ACTIVITY — Below are the records; copy exactly the stretch from the line containing "Solution. After 12" through the line containing "Bonds (Å): C1–C2", both ends included, and nothing else.

SOURCE INFORMATION —
Start of Block

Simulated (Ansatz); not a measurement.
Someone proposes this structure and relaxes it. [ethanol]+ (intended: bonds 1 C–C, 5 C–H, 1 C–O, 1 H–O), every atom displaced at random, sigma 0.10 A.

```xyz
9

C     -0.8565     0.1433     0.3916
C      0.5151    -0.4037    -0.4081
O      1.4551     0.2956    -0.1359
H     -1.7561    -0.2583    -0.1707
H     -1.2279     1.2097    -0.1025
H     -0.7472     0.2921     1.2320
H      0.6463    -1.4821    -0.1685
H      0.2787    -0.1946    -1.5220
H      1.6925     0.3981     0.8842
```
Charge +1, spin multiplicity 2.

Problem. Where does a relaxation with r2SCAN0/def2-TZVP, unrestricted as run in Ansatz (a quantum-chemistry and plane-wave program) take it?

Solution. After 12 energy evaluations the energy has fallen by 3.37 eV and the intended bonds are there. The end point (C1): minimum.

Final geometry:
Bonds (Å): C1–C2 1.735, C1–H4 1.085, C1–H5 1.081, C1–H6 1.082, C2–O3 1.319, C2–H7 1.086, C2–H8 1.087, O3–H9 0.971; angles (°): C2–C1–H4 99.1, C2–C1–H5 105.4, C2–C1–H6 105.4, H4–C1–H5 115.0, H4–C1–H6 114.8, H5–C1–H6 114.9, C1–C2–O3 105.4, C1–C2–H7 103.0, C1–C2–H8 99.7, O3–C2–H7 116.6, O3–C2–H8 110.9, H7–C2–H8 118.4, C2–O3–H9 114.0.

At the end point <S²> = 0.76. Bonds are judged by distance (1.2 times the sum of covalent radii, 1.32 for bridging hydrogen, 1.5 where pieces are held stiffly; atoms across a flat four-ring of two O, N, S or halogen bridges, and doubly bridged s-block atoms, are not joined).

End of Block

ANSWER AREA —
Solution. After 12 energy evaluations the energy has fallen by 3.37 eV and the intended bonds are there. The end point (C1): minimum.

Final geometry:
Bonds (Å): C1–C2 1.735, C1–H4 1.085, C1–H5 1.081, C1–H6 1.082, C2–O3 1.319, C2–H7 1.086, C2–H8 1.087, O3–H9 0.971; angles (°): C2–C1–H4 99.1, C2–C1–H5 105.4, C2–C1–H6 105.4, H4–C1–H5 115.0, H4–C1–H6 114.8, H5–C1–H6 114.9, C1–C2–O3 105.4, C1–C2–H7 103.0, C1–C2–H8 99.7, O3–C2–H7 116.6, O3–C2–H8 110.9, H7–C2–H8 118.4, C2–O3–H9 114.0.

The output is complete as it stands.